[[ INFORMATION PROVIDED open ]]
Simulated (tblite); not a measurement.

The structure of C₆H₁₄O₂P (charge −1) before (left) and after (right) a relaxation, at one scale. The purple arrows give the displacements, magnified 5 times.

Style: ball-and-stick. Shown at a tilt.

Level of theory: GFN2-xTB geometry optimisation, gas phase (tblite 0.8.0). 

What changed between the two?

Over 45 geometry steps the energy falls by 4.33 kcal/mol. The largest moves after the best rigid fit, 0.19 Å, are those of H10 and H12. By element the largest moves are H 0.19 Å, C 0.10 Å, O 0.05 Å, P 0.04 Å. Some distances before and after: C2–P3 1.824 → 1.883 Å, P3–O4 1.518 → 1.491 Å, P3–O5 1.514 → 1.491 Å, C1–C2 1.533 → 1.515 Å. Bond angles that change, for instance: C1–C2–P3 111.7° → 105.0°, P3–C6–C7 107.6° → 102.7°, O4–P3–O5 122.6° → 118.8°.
[[ INFORMATION PROVIDED closed ]]

◆ REQUIREMENT ◆
Transcribe the opening lines of the listing exactly, please. Stop after the line that contains "What changed between the two?".

◆ TASK RESULT ◆
Simulated (tblite); not a measurement.

The structure of C₆H₁₄O₂P (charge −1) before (left) and after (right) a relaxation, at one scale. The purple arrows give the displacements, magnified 5 times.

Style: ball-and-stick. Shown at a tilt.

Level of theory: GFN2-xTB geometry optimisation, gas phase (tblite 0.8.0). 

What changed between the two?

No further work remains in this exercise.